Work order: Reproduce exactly, and only, the lines running from the start of the entries below to the line containing "The cutoff in".

Recorded information:
------------------------------------

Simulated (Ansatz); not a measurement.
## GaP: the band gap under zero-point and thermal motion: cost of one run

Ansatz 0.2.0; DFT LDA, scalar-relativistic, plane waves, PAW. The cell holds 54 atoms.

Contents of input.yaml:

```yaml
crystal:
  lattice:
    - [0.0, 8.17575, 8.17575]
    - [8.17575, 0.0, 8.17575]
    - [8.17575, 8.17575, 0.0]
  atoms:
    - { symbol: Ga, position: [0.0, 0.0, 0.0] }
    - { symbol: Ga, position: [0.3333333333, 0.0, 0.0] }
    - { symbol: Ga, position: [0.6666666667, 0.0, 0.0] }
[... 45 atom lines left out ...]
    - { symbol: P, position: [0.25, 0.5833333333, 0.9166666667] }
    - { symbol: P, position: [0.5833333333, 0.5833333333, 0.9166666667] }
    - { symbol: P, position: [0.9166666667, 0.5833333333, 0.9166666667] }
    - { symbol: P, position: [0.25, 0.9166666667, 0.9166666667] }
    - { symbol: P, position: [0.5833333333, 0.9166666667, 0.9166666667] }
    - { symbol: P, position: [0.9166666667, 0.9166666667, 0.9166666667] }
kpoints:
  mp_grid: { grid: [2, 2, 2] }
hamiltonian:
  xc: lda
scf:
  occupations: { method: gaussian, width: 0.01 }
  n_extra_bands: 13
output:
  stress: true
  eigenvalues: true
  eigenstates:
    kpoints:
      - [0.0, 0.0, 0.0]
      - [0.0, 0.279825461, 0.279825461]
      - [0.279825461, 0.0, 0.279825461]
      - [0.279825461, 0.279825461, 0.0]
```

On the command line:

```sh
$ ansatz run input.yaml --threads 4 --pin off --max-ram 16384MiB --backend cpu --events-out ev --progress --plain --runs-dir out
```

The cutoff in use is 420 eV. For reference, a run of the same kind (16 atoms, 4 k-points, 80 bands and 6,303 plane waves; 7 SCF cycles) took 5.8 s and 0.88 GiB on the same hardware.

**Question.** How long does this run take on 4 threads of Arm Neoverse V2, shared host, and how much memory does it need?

------------------------------------

Exercise solution:
Simulated (Ansatz); not a measurement.
## GaP: the band gap under zero-point and thermal motion: cost of one run

Ansatz 0.2.0; DFT LDA, scalar-relativistic, plane waves, PAW. The cell holds 54 atoms.

Contents of input.yaml:

```yaml
crystal:
  lattice:
    - [0.0, 8.17575, 8.17575]
    - [8.17575, 0.0, 8.17575]
    - [8.17575, 8.17575, 0.0]
  atoms:
    - { symbol: Ga, position: [0.0, 0.0, 0.0] }
    - { symbol: Ga, position: [0.3333333333, 0.0, 0.0] }
    - { symbol: Ga, position: [0.6666666667, 0.0, 0.0] }
[... 45 atom lines left out ...]
    - { symbol: P, position: [0.25, 0.5833333333, 0.9166666667] }
    - { symbol: P, position: [0.5833333333, 0.5833333333, 0.9166666667] }
    - { symbol: P, position: [0.9166666667, 0.5833333333, 0.9166666667] }
    - { symbol: P, position: [0.25, 0.9166666667, 0.9166666667] }
    - { symbol: P, position: [0.5833333333, 0.9166666667, 0.9166666667] }
    - { symbol: P, position: [0.9166666667, 0.9166666667, 0.9166666667] }
kpoints:
  mp_grid: { grid: [2, 2, 2] }
hamiltonian:
  xc: lda
scf:
  occupations: { method: gaussian, width: 0.01 }
  n_extra_bands: 13
output:
  stress: true
  eigenvalues: true
  eigenstates:
    kpoints:
      - [0.0, 0.0, 0.0]
      - [0.0, 0.279825461, 0.279825461]
      - [0.279825461, 0.0, 0.279825461]
      - [0.279825461, 0.279825461, 0.0]
```

On the command line:

```sh
$ ansatz run input.yaml --threads 4 --pin off --max-ram 16384MiB --backend cpu --events-out ev --progress --plain --runs-dir out
```

The cutoff in use is 420 eV. For reference, a run of the same kind (16 atoms, 4 k-points, 80 bands and 6,303 plane waves; 7 SCF cycles) took 5.8 s and 0.88 GiB on the same hardware.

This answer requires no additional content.